Work request>
Every entry must be given again exactly.

*** Source data ***

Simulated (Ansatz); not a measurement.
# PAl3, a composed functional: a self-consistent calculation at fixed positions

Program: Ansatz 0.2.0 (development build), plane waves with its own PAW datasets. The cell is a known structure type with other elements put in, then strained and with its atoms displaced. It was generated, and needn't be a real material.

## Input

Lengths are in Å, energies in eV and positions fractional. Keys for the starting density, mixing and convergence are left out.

*** End of Source data ***

Your response>
Simulated (Ansatz); not a measurement.
# PAl3, a composed functional: a self-consistent calculation at fixed positions

Program: Ansatz 0.2.0 (development build), plane waves with its own PAW datasets. The cell is a known structure type with other elements put in, then strained and with its atoms displaced. It was generated, and needn't be a real material.

## Input

Lengths are in Å, energies in eV and positions fractional. Keys for the starting density, mixing and convergence are left out.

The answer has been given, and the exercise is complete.